• _Exercise_:
In the entries that follow, copy exactly each line from the first through the line with "# Simulated emission lines of MgH₄Cl₂O₈".

• _Data_:
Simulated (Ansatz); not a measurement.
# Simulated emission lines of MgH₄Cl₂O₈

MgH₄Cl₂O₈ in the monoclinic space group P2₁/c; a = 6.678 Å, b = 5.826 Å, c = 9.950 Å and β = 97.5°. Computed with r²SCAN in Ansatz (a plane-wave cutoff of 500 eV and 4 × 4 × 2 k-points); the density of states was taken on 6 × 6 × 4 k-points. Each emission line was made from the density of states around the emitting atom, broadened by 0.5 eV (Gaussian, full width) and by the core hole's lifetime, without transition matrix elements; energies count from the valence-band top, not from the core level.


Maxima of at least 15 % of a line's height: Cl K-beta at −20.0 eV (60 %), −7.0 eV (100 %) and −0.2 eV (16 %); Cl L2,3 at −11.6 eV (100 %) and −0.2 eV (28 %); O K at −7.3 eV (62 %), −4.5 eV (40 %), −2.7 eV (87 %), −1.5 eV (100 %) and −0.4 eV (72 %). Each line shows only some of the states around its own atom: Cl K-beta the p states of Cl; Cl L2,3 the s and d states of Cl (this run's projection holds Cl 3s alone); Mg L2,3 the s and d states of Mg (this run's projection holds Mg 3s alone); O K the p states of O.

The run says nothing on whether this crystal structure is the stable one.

• _Response box_:
Simulated (Ansatz); not a measurement.
# Simulated emission lines of MgH₄Cl₂O₈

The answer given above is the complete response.